**Work instruction**
Only an exact copy of the records below will serve as the answer.

**Material provided**
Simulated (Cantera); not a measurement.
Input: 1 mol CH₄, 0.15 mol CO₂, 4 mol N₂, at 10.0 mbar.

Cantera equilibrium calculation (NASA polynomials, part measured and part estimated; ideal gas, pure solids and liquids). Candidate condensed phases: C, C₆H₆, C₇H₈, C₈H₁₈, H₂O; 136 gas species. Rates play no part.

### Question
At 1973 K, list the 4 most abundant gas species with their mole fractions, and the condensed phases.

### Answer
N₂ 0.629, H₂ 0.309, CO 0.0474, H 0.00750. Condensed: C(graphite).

**Exercise response**
Simulated (Cantera); not a measurement.
Input: 1 mol CH₄, 0.15 mol CO₂, 4 mol N₂, at 10.0 mbar.

Cantera equilibrium calculation (NASA polynomials, part measured and part estimated; ideal gas, pure solids and liquids). Candidate condensed phases: C, C₆H₆, C₇H₈, C₈H₁₈, H₂O; 136 gas species. Rates play no part.

### Question
At 1973 K, list the 4 most abundant gas species with their mole fractions, and the condensed phases.

### Answer
N₂ 0.629, H₂ 0.309, CO 0.0474, H 0.00750. Condensed: C(graphite).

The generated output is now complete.